## Assigned task
Start at the line with "- cyclohexane, work (kJ/kg): 30.8" in the records below, stop at the line with "- R141b, final temperature (K): 322.5", and return every line in that span exactly, the two end lines included.

## Listed entries
Segment Open

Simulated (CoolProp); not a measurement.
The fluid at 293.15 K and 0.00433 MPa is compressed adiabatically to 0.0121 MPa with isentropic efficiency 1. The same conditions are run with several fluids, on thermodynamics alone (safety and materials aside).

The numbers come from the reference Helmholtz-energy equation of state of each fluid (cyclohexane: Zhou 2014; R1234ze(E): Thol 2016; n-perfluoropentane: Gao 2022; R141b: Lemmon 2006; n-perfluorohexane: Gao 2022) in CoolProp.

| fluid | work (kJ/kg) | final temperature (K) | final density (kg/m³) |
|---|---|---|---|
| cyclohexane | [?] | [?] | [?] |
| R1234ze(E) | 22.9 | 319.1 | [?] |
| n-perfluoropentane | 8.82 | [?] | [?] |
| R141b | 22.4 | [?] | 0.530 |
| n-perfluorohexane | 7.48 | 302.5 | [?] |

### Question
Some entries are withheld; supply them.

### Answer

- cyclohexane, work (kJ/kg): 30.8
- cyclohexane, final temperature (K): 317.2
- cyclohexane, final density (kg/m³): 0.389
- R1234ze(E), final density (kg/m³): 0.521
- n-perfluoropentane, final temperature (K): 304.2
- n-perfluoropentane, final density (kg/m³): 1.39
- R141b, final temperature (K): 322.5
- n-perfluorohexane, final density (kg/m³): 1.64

Segment Closed

## Your response
- cyclohexane, work (kJ/kg): 30.8
- cyclohexane, final temperature (K): 317.2
- cyclohexane, final density (kg/m³): 0.389
- R1234ze(E), final density (kg/m³): 0.521
- n-perfluoropentane, final temperature (K): 304.2
- n-perfluoropentane, final density (kg/m³): 1.39
- R141b, final temperature (K): 322.5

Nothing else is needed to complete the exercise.